In the listing below, a line holding "# SnH2O2 (SMILES" and a line holding "SnH2O2 has 5" mark the range. Retype both exactly, with all lines between them.

***** RECORDS SHOWN

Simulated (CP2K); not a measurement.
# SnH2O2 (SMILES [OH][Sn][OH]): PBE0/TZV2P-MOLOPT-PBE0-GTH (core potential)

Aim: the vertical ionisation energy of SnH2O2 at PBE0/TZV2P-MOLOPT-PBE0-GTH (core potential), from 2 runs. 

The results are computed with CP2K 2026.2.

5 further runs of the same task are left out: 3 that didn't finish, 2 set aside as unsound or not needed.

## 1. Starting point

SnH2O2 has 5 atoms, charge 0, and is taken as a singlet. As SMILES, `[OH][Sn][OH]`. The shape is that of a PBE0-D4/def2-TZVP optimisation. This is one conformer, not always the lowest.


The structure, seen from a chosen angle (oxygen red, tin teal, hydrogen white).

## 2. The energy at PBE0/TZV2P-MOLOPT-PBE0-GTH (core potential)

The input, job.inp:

**********

» ANSWER SPACE:
# SnH2O2 (SMILES [OH][Sn][OH]): PBE0/TZV2P-MOLOPT-PBE0-GTH (core potential)

Aim: the vertical ionisation energy of SnH2O2 at PBE0/TZV2P-MOLOPT-PBE0-GTH (core potential), from 2 runs. 

The results are computed with CP2K 2026.2.

5 further runs of the same task are left out: 3 that didn't finish, 2 set aside as unsound or not needed.

## 1. Starting point

SnH2O2 has 5 atoms, charge 0, and is taken as a singlet. As SMILES, `[OH][Sn][OH]`. The shape is that of a PBE0-D4/def2-TZVP optimisation. This is one conformer, not always the lowest.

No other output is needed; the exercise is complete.